- **Provided records**:
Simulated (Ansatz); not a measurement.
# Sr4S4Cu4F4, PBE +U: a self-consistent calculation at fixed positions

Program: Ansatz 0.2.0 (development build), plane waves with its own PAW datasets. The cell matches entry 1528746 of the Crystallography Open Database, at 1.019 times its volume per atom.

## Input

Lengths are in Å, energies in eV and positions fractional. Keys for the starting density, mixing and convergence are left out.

- **Work item**: Set down verbatim only the lines between the start of the data above and the line with "Program: Ansatz 0.2.0", both boundaries included.

- **Written response**:
Simulated (Ansatz); not a measurement.
# Sr4S4Cu4F4, PBE +U: a self-consistent calculation at fixed positions

Program: Ansatz 0.2.0 (development build), plane waves with its own PAW datasets. The cell matches entry 1528746 of the Crystallography Open Database, at 1.019 times its volume per atom.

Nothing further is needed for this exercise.